- ASSIGNED TASK:
Only the lines from the opening of the material through the one containing "conduction bottom |" should be reproduced, each exactly as it stands.

>>>

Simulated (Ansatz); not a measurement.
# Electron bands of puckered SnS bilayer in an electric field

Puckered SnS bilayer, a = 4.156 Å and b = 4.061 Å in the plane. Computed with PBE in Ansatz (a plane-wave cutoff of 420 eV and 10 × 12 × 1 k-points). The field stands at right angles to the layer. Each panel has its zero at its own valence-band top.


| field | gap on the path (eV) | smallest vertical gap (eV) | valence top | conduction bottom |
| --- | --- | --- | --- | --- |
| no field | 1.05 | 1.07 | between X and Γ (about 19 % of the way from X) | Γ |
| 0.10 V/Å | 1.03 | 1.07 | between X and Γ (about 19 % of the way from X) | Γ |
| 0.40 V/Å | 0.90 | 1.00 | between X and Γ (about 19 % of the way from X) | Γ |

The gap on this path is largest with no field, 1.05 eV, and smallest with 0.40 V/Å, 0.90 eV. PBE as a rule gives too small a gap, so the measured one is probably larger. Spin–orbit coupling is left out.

<<<

- RESPONSE AREA:
Simulated (Ansatz); not a measurement.
# Electron bands of puckered SnS bilayer in an electric field

Puckered SnS bilayer, a = 4.156 Å and b = 4.061 Å in the plane. Computed with PBE in Ansatz (a plane-wave cutoff of 420 eV and 10 × 12 × 1 k-points). The field stands at right angles to the layer. Each panel has its zero at its own valence-band top.


| field | gap on the path (eV) | smallest vertical gap (eV) | valence top | conduction bottom |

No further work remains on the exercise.